------ Data for review ------

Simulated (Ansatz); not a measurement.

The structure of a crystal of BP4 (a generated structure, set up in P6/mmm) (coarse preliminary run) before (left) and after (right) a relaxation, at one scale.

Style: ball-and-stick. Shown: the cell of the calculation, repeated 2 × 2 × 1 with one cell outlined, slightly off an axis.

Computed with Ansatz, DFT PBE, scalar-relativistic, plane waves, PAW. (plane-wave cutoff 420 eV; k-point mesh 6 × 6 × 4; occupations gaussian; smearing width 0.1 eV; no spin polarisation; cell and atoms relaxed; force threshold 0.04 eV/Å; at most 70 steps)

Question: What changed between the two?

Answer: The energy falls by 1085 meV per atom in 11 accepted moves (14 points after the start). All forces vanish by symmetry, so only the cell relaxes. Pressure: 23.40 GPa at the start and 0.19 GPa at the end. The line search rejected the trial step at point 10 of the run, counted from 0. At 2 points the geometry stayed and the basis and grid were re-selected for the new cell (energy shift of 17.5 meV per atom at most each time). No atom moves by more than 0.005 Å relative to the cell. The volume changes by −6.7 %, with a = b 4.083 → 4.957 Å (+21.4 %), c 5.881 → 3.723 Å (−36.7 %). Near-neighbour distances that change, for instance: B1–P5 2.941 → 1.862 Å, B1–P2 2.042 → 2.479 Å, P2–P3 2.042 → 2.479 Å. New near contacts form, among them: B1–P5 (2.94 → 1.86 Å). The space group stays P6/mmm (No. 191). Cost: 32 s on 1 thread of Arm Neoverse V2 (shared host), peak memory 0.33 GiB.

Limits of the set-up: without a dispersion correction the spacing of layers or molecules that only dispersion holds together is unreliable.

------

__Action item__:
Return every record above exactly, line by line.

__Answer area__:
Simulated (Ansatz); not a measurement.

The structure of a crystal of BP4 (a generated structure, set up in P6/mmm) (coarse preliminary run) before (left) and after (right) a relaxation, at one scale.

Style: ball-and-stick. Shown: the cell of the calculation, repeated 2 × 2 × 1 with one cell outlined, slightly off an axis.

Computed with Ansatz, DFT PBE, scalar-relativistic, plane waves, PAW. (plane-wave cutoff 420 eV; k-point mesh 6 × 6 × 4; occupations gaussian; smearing width 0.1 eV; no spin polarisation; cell and atoms relaxed; force threshold 0.04 eV/Å; at most 70 steps)

Question: What changed between the two?

Answer: The energy falls by 1085 meV per atom in 11 accepted moves (14 points after the start). All forces vanish by symmetry, so only the cell relaxes. Pressure: 23.40 GPa at the start and 0.19 GPa at the end. The line search rejected the trial step at point 10 of the run, counted from 0. At 2 points the geometry stayed and the basis and grid were re-selected for the new cell (energy shift of 17.5 meV per atom at most each time). No atom moves by more than 0.005 Å relative to the cell. The volume changes by −6.7 %, with a = b 4.083 → 4.957 Å (+21.4 %), c 5.881 → 3.723 Å (−36.7 %). Near-neighbour distances that change, for instance: B1–P5 2.941 → 1.862 Å, B1–P2 2.042 → 2.479 Å, P2–P3 2.042 → 2.479 Å. New near contacts form, among them: B1–P5 (2.94 → 1.86 Å). The space group stays P6/mmm (No. 191). Cost: 32 s on 1 thread of Arm Neoverse V2 (shared host), peak memory 0.33 GiB.

Limits of the set-up: without a dispersion correction the spacing of layers or molecules that only dispersion holds together is unreliable.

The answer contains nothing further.